§ **Extracted information**:
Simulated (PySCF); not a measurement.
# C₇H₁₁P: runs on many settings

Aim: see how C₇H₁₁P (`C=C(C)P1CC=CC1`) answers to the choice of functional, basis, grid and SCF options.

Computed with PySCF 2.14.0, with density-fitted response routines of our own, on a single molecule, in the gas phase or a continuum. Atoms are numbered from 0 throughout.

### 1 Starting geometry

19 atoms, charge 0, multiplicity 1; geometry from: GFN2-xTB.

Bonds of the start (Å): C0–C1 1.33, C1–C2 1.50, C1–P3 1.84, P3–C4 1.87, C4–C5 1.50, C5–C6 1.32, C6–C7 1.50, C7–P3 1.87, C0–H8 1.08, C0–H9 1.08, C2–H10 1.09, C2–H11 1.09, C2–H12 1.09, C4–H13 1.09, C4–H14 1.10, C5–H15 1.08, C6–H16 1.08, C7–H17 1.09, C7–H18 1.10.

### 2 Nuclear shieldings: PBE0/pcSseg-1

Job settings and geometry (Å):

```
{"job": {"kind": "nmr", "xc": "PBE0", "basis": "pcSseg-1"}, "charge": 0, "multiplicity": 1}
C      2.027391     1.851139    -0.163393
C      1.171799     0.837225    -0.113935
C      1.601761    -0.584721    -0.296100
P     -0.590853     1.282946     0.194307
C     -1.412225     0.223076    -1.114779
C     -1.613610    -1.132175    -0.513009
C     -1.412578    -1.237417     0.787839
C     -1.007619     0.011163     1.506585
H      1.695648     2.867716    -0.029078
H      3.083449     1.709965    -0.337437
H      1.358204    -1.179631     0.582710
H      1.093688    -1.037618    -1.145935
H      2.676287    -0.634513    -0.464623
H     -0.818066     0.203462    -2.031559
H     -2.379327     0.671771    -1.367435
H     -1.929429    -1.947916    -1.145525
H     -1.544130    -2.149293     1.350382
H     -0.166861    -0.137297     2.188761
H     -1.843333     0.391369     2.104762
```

§ **Work instruction**:
When you answer, output each line of the data exactly as given, from its first line up to and including the one with "19 atoms, charge".

§ **Exercise result**:
Simulated (PySCF); not a measurement.
# C₇H₁₁P: runs on many settings

Aim: see how C₇H₁₁P (`C=C(C)P1CC=CC1`) answers to the choice of functional, basis, grid and SCF options.

Computed with PySCF 2.14.0, with density-fitted response routines of our own, on a single molecule, in the gas phase or a continuum. Atoms are numbered from 0 throughout.

### 1 Starting geometry

19 atoms, charge 0, multiplicity 1; geometry from: GFN2-xTB.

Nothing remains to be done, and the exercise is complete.